──────────────────────────────

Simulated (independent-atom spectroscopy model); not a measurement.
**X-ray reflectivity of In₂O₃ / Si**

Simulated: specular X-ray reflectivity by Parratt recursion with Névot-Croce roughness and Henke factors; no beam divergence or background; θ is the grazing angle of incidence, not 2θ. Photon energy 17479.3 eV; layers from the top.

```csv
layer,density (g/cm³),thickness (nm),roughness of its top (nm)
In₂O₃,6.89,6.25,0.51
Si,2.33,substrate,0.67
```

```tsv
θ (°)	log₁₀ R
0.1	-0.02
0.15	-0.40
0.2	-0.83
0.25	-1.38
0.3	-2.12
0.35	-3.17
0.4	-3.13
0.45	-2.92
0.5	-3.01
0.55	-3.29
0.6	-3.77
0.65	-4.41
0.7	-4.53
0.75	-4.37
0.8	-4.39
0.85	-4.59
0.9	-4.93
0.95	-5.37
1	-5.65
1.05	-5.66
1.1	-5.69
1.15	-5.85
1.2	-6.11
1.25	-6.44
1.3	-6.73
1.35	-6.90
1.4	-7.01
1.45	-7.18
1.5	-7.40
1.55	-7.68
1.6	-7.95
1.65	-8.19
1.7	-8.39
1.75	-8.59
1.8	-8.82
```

──────────────────────────────

● **Work request**: From the first line to the last, restate the data above exactly.

● **Expected answer**:
Simulated (independent-atom spectroscopy model); not a measurement.
**X-ray reflectivity of In₂O₃ / Si**

Simulated: specular X-ray reflectivity by Parratt recursion with Névot-Croce roughness and Henke factors; no beam divergence or background; θ is the grazing angle of incidence, not 2θ. Photon energy 17479.3 eV; layers from the top.

```csv
layer,density (g/cm³),thickness (nm),roughness of its top (nm)
In₂O₃,6.89,6.25,0.51
Si,2.33,substrate,0.67
```

```tsv
θ (°)	log₁₀ R
0.1	-0.02
0.15	-0.40
0.2	-0.83
0.25	-1.38
0.3	-2.12
0.35	-3.17
0.4	-3.13
0.45	-2.92
0.5	-3.01
0.55	-3.29
0.6	-3.77
0.65	-4.41
0.7	-4.53
0.75	-4.37
0.8	-4.39
0.85	-4.59
0.9	-4.93
0.95	-5.37
1	-5.65
1.05	-5.66
1.1	-5.69
1.15	-5.85
1.2	-6.11
1.25	-6.44
1.3	-6.73
1.35	-6.90
1.4	-7.01
1.45	-7.18
1.5	-7.40
1.55	-7.68
1.6	-7.95
1.65	-8.19
1.7	-8.39
1.75	-8.59
1.8	-8.82
```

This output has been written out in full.